> [AVAILABLE DATA]:
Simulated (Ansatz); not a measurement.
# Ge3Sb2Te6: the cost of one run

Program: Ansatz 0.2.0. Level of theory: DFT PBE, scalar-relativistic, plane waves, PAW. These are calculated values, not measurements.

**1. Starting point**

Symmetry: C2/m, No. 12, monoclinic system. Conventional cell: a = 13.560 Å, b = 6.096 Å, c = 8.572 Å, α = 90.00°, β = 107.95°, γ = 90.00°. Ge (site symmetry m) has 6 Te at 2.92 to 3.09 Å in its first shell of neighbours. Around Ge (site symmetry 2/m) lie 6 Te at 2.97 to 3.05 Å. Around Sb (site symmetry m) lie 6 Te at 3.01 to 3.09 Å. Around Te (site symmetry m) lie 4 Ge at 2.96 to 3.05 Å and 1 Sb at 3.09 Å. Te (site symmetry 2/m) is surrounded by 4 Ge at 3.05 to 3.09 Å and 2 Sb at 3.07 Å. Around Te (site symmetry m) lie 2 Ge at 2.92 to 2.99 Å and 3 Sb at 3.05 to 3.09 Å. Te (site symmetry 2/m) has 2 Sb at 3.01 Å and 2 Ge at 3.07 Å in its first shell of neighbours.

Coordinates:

> [WORK REQUEST]:
Copy only this part of the entries above: the line with "# Ge3Sb2Te6: the cost of one run", the line with "Symmetry: C2/m, No.", and the lines between, all exactly as written.

> [TASK RESPONSE]:
# Ge3Sb2Te6: the cost of one run

Program: Ansatz 0.2.0. Level of theory: DFT PBE, scalar-relativistic, plane waves, PAW. These are calculated values, not measurements.

**1. Starting point**

Symmetry: C2/m, No. 12, monoclinic system. Conventional cell: a = 13.560 Å, b = 6.096 Å, c = 8.572 Å, α = 90.00°, β = 107.95°, γ = 90.00°. Ge (site symmetry m) has 6 Te at 2.92 to 3.09 Å in its first shell of neighbours. Around Ge (site symmetry 2/m) lie 6 Te at 2.97 to 3.05 Å. Around Sb (site symmetry m) lie 6 Te at 3.01 to 3.09 Å. Around Te (site symmetry m) lie 4 Ge at 2.96 to 3.05 Å and 1 Sb at 3.09 Å. Te (site symmetry 2/m) is surrounded by 4 Ge at 3.05 to 3.09 Å and 2 Sb at 3.07 Å. Around Te (site symmetry m) lie 2 Ge at 2.92 to 2.99 Å and 3 Sb at 3.05 to 3.09 Å. Te (site symmetry 2/m) has 2 Sb at 3.01 Å and 2 Ge at 3.07 Å in its first shell of neighbours.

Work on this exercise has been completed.